◆ ASSIGNMENT: Transcribe the full listing below exactly.

BEGIN DATA PROVIDED

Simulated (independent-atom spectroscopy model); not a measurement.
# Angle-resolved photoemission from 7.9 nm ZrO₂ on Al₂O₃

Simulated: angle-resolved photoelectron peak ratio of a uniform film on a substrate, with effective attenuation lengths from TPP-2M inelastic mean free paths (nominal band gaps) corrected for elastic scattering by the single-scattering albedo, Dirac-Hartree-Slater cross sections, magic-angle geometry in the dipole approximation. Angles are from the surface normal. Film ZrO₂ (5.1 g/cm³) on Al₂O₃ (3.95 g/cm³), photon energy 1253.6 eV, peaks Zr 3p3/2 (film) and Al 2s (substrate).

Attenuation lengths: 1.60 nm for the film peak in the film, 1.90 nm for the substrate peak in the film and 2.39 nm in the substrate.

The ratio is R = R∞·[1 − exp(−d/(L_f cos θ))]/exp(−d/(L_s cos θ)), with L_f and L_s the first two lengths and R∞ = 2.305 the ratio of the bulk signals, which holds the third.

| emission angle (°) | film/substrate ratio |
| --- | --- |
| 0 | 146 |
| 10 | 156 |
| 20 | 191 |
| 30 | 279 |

END DATA PROVIDED

◆ REPLY:
Simulated (independent-atom spectroscopy model); not a measurement.
# Angle-resolved photoemission from 7.9 nm ZrO₂ on Al₂O₃

Simulated: angle-resolved photoelectron peak ratio of a uniform film on a substrate, with effective attenuation lengths from TPP-2M inelastic mean free paths (nominal band gaps) corrected for elastic scattering by the single-scattering albedo, Dirac-Hartree-Slater cross sections, magic-angle geometry in the dipole approximation. Angles are from the surface normal. Film ZrO₂ (5.1 g/cm³) on Al₂O₃ (3.95 g/cm³), photon energy 1253.6 eV, peaks Zr 3p3/2 (film) and Al 2s (substrate).

Attenuation lengths: 1.60 nm for the film peak in the film, 1.90 nm for the substrate peak in the film and 2.39 nm in the substrate.

The ratio is R = R∞·[1 − exp(−d/(L_f cos θ))]/exp(−d/(L_s cos θ)), with L_f and L_s the first two lengths and R∞ = 2.305 the ratio of the bulk signals, which holds the third.

| emission angle (°) | film/substrate ratio |
| --- | --- |
| 0 | 146 |
| 10 | 156 |
| 20 | 191 |
| 30 | 279 |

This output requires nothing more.